------

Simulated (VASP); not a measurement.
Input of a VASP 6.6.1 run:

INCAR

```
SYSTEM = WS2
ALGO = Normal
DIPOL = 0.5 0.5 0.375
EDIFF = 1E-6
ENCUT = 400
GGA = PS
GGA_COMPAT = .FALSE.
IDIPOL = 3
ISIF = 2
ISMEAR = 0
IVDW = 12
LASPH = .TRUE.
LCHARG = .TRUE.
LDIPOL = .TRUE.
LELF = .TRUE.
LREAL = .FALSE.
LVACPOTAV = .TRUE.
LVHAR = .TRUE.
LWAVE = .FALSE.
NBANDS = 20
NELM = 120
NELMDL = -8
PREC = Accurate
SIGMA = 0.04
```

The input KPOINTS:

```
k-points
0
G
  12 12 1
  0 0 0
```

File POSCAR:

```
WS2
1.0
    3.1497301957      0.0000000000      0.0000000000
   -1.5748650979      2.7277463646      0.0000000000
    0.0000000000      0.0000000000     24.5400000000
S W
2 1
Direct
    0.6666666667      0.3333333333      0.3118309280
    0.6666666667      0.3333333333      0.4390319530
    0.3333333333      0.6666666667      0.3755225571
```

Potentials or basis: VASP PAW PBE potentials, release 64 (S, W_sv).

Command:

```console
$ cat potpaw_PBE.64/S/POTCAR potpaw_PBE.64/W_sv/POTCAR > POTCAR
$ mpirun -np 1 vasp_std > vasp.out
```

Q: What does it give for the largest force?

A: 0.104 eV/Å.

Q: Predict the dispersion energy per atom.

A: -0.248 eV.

------

[TASK ITEM] Each record is to be restated word for word.

[EXERCISE ANSWER]
Simulated (VASP); not a measurement.
Input of a VASP 6.6.1 run:

INCAR

```
SYSTEM = WS2
ALGO = Normal
DIPOL = 0.5 0.5 0.375
EDIFF = 1E-6
ENCUT = 400
GGA = PS
GGA_COMPAT = .FALSE.
IDIPOL = 3
ISIF = 2
ISMEAR = 0
IVDW = 12
LASPH = .TRUE.
LCHARG = .TRUE.
LDIPOL = .TRUE.
LELF = .TRUE.
LREAL = .FALSE.
LVACPOTAV = .TRUE.
LVHAR = .TRUE.
LWAVE = .FALSE.
NBANDS = 20
NELM = 120
NELMDL = -8
PREC = Accurate
SIGMA = 0.04
```

The input KPOINTS:

```
k-points
0
G
  12 12 1
  0 0 0
```

File POSCAR:

```
WS2
1.0
    3.1497301957      0.0000000000      0.0000000000
   -1.5748650979      2.7277463646      0.0000000000
    0.0000000000      0.0000000000     24.5400000000
S W
2 1
Direct
    0.6666666667      0.3333333333      0.3118309280
    0.6666666667      0.3333333333      0.4390319530
    0.3333333333      0.6666666667      0.3755225571
```

Potentials or basis: VASP PAW PBE potentials, release 64 (S, W_sv).

Command:

```console
$ cat potpaw_PBE.64/S/POTCAR potpaw_PBE.64/W_sv/POTCAR > POTCAR
$ mpirun -np 1 vasp_std > vasp.out
```

Q: What does it give for the largest force?

A: 0.104 eV/Å.

Q: Predict the dispersion energy per atom.

A: -0.248 eV.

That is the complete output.